__ASSIGNMENT__
Print the data that follows exactly as it stands, from its first line through the line containing "A is r²SCAN, B", and stop there.

(DATASET RECORDS begins)
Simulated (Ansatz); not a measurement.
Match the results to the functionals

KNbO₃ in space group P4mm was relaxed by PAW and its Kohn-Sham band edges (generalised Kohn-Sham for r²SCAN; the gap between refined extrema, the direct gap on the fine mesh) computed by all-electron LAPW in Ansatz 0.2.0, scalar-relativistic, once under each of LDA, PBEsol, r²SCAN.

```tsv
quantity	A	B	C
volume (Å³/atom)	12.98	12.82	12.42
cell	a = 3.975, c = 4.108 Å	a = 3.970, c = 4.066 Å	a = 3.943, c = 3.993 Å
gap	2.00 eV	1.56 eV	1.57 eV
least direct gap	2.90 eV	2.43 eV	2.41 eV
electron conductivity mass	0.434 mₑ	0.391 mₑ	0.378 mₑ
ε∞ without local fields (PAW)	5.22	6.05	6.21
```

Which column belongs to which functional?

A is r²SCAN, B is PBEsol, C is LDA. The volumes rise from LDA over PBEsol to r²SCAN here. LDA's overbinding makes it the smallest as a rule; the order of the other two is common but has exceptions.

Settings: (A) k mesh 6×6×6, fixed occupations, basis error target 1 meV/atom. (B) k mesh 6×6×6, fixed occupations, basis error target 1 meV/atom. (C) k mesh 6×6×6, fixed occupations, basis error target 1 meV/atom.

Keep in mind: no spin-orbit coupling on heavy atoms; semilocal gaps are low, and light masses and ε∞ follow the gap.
(DATASET RECORDS ends)

__TASK ANSWER__
Simulated (Ansatz); not a measurement.
Match the results to the functionals

KNbO₃ in space group P4mm was relaxed by PAW and its Kohn-Sham band edges (generalised Kohn-Sham for r²SCAN; the gap between refined extrema, the direct gap on the fine mesh) computed by all-electron LAPW in Ansatz 0.2.0, scalar-relativistic, once under each of LDA, PBEsol, r²SCAN.

```tsv
quantity	A	B	C
volume (Å³/atom)	12.98	12.82	12.42
cell	a = 3.975, c = 4.108 Å	a = 3.970, c = 4.066 Å	a = 3.943, c = 3.993 Å
gap	2.00 eV	1.56 eV	1.57 eV
least direct gap	2.90 eV	2.43 eV	2.41 eV
electron conductivity mass	0.434 mₑ	0.391 mₑ	0.378 mₑ
ε∞ without local fields (PAW)	5.22	6.05	6.21
```

Which column belongs to which functional?

A is r²SCAN, B is PBEsol, C is LDA. The volumes rise from LDA over PBEsol to r²SCAN here. LDA's overbinding makes it the smallest as a rule; the order of the other two is common but has exceptions.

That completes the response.